*** Records shown

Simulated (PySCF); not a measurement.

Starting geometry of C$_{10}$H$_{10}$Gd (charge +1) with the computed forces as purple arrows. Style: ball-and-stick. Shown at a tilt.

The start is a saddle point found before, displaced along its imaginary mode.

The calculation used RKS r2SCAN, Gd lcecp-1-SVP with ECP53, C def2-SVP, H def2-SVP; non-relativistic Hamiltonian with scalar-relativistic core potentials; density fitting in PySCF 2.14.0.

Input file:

******

# Requirement
Each record above should be restated word for word.

# Written solution
Simulated (PySCF); not a measurement.

Starting geometry of C$_{10}$H$_{10}$Gd (charge +1) with the computed forces as purple arrows. Style: ball-and-stick. Shown at a tilt.

The start is a saddle point found before, displaced along its imaginary mode.

The calculation used RKS r2SCAN, Gd lcecp-1-SVP with ECP53, C def2-SVP, H def2-SVP; non-relativistic Hamiltonian with scalar-relativistic core potentials; density fitting in PySCF 2.14.0.

Input file:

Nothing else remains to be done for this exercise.